■ Information shown:
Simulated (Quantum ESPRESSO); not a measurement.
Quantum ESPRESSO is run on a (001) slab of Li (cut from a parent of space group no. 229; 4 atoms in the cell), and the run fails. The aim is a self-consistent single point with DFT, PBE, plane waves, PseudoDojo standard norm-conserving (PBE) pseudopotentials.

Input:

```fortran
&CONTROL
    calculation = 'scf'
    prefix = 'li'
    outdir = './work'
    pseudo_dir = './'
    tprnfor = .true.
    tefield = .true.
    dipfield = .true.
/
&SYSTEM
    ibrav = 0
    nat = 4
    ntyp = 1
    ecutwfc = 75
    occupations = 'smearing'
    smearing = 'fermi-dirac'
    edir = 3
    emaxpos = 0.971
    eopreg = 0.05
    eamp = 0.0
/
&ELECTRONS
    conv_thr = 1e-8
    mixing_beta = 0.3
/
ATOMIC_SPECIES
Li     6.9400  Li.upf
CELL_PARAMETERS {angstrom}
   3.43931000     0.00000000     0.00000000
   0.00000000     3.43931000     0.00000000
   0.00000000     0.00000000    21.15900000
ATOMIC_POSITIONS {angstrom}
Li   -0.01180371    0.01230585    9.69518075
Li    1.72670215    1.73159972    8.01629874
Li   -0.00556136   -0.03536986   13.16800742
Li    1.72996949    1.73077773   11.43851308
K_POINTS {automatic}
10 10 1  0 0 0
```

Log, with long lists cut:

■ Required action:
Take the entries above and repeat them verbatim.

■ Expected answer:
Simulated (Quantum ESPRESSO); not a measurement.
Quantum ESPRESSO is run on a (001) slab of Li (cut from a parent of space group no. 229; 4 atoms in the cell), and the run fails. The aim is a self-consistent single point with DFT, PBE, plane waves, PseudoDojo standard norm-conserving (PBE) pseudopotentials.

Input:

```fortran
&CONTROL
    calculation = 'scf'
    prefix = 'li'
    outdir = './work'
    pseudo_dir = './'
    tprnfor = .true.
    tefield = .true.
    dipfield = .true.
/
&SYSTEM
    ibrav = 0
    nat = 4
    ntyp = 1
    ecutwfc = 75
    occupations = 'smearing'
    smearing = 'fermi-dirac'
    edir = 3
    emaxpos = 0.971
    eopreg = 0.05
    eamp = 0.0
/
&ELECTRONS
    conv_thr = 1e-8
    mixing_beta = 0.3
/
ATOMIC_SPECIES
Li     6.9400  Li.upf
CELL_PARAMETERS {angstrom}
   3.43931000     0.00000000     0.00000000
   0.00000000     3.43931000     0.00000000
   0.00000000     0.00000000    21.15900000
ATOMIC_POSITIONS {angstrom}
Li   -0.01180371    0.01230585    9.69518075
Li    1.72670215    1.73159972    8.01629874
Li   -0.00556136   -0.03536986   13.16800742
Li    1.72996949    1.73077773   11.43851308
K_POINTS {automatic}
10 10 1  0 0 0
```

Log, with long lists cut:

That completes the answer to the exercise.